- _Exercise_: Reproduce the material that follows, please, but only from its first line to the line containing "Result: gap on", inclusive.

--- Dataset records Enclosed Below ---
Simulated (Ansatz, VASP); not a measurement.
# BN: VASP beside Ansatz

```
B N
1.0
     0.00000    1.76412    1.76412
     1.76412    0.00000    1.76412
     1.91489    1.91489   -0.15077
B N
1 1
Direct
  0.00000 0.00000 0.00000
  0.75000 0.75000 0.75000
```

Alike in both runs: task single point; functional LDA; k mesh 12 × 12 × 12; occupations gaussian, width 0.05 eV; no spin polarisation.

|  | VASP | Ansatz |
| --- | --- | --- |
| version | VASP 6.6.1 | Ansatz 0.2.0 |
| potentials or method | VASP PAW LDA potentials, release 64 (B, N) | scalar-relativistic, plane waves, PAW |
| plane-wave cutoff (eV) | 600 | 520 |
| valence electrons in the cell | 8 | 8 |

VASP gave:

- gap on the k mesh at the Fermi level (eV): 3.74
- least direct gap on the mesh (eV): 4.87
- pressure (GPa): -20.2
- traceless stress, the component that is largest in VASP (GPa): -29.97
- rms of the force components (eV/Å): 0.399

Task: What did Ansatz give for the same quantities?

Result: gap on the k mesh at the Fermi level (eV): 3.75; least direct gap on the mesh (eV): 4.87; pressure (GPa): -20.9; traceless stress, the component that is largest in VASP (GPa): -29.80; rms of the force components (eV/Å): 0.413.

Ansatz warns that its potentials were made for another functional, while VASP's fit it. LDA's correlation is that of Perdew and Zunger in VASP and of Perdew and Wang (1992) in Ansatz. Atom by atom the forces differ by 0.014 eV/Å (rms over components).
--- End of Enclosed Dataset records ---

- _Your response_:
Simulated (Ansatz, VASP); not a measurement.
# BN: VASP beside Ansatz

```
B N
1.0
     0.00000    1.76412    1.76412
     1.76412    0.00000    1.76412
     1.91489    1.91489   -0.15077
B N
1 1
Direct
  0.00000 0.00000 0.00000
  0.75000 0.75000 0.75000
```

Alike in both runs: task single point; functional LDA; k mesh 12 × 12 × 12; occupations gaussian, width 0.05 eV; no spin polarisation.

|  | VASP | Ansatz |
| --- | --- | --- |
| version | VASP 6.6.1 | Ansatz 0.2.0 |
| potentials or method | VASP PAW LDA potentials, release 64 (B, N) | scalar-relativistic, plane waves, PAW |
| plane-wave cutoff (eV) | 600 | 520 |
| valence electrons in the cell | 8 | 8 |

VASP gave:

- gap on the k mesh at the Fermi level (eV): 3.74
- least direct gap on the mesh (eV): 4.87
- pressure (GPa): -20.2
- traceless stress, the component that is largest in VASP (GPa): -29.97
- rms of the force components (eV/Å): 0.399

Task: What did Ansatz give for the same quantities?

Result: gap on the k mesh at the Fermi level (eV): 3.75; least direct gap on the mesh (eV): 4.87; pressure (GPa): -20.9; traceless stress, the component that is largest in VASP (GPa): -29.80; rms of the force components (eV/Å): 0.413.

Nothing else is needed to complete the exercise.